Given entries -
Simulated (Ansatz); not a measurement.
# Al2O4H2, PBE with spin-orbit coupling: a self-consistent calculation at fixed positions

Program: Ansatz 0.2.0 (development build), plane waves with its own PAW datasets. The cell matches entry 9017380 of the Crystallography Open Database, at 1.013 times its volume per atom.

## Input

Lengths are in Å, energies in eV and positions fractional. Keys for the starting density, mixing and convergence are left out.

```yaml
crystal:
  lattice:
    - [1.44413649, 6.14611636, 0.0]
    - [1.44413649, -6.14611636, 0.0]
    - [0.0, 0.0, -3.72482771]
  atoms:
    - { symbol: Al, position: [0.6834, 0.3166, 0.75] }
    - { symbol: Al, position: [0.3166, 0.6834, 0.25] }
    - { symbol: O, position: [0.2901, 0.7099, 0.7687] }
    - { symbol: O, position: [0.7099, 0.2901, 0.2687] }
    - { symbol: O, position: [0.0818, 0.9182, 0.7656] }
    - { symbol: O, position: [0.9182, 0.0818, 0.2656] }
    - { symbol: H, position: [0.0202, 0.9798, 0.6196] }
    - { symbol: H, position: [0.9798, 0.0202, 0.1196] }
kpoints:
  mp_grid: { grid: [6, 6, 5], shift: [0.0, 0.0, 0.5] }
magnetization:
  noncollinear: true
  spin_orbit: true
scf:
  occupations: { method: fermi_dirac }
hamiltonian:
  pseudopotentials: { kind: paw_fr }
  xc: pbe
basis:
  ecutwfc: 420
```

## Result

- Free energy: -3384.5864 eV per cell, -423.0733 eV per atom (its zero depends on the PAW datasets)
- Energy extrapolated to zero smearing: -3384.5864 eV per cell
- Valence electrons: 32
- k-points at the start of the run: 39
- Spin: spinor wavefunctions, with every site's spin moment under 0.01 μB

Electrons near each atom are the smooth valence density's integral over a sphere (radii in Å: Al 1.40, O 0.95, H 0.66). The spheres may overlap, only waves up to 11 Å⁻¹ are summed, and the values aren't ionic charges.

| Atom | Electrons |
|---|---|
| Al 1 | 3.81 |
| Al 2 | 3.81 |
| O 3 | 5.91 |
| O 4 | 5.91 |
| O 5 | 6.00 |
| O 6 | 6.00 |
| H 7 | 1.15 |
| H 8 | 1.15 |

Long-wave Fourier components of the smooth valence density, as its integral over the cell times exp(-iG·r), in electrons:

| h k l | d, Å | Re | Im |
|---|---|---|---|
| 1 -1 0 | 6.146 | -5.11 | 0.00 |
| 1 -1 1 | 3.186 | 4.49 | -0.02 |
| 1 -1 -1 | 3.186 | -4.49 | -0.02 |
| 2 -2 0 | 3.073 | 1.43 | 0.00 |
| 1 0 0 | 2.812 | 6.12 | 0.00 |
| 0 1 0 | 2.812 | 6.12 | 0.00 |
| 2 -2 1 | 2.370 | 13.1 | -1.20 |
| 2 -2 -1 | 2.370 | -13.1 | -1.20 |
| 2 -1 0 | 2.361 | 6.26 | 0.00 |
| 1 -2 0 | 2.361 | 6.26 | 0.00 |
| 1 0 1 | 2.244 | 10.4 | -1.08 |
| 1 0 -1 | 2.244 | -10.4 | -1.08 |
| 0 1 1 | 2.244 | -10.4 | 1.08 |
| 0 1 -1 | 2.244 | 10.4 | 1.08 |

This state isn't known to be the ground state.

Work task -
Each line from the top of the records above through the line containing "- Free energy: -3384.5864" needs to be transcribed exactly, and no line after it.

Answer box -
Simulated (Ansatz); not a measurement.
# Al2O4H2, PBE with spin-orbit coupling: a self-consistent calculation at fixed positions

Program: Ansatz 0.2.0 (development build), plane waves with its own PAW datasets. The cell matches entry 9017380 of the Crystallography Open Database, at 1.013 times its volume per atom.

## Input

Lengths are in Å, energies in eV and positions fractional. Keys for the starting density, mixing and convergence are left out.

```yaml
crystal:
  lattice:
    - [1.44413649, 6.14611636, 0.0]
    - [1.44413649, -6.14611636, 0.0]
    - [0.0, 0.0, -3.72482771]
  atoms:
    - { symbol: Al, position: [0.6834, 0.3166, 0.75] }
    - { symbol: Al, position: [0.3166, 0.6834, 0.25] }
    - { symbol: O, position: [0.2901, 0.7099, 0.7687] }
    - { symbol: O, position: [0.7099, 0.2901, 0.2687] }
    - { symbol: O, position: [0.0818, 0.9182, 0.7656] }
    - { symbol: O, position: [0.9182, 0.0818, 0.2656] }
    - { symbol: H, position: [0.0202, 0.9798, 0.6196] }
    - { symbol: H, position: [0.9798, 0.0202, 0.1196] }
kpoints:
  mp_grid: { grid: [6, 6, 5], shift: [0.0, 0.0, 0.5] }
magnetization:
  noncollinear: true
  spin_orbit: true
scf:
  occupations: { method: fermi_dirac }
hamiltonian:
  pseudopotentials: { kind: paw_fr }
  xc: pbe
basis:
  ecutwfc: 420
```

## Result

- Free energy: -3384.5864 eV per cell, -423.0733 eV per atom (its zero depends on the PAW datasets)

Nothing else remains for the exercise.